Listed records:
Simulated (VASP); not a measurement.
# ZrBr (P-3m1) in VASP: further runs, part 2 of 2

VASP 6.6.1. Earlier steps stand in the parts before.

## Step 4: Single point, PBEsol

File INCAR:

Requirement:
Copy out every record exactly; leave nothing out.

Exercise output:
Simulated (VASP); not a measurement.
# ZrBr (P-3m1) in VASP: further runs, part 2 of 2

VASP 6.6.1. Earlier steps stand in the parts before.

## Step 4: Single point, PBEsol

File INCAR:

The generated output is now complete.